◆ **REQUIREMENT**
Provide the records once more, identical to the original.

◆ **DATA FOR ANALYSIS**
<<<<
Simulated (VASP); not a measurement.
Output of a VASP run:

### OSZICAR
>>>>

◆ **ANSWER SPACE**
Simulated (VASP); not a measurement.
Output of a VASP run:

### OSZICAR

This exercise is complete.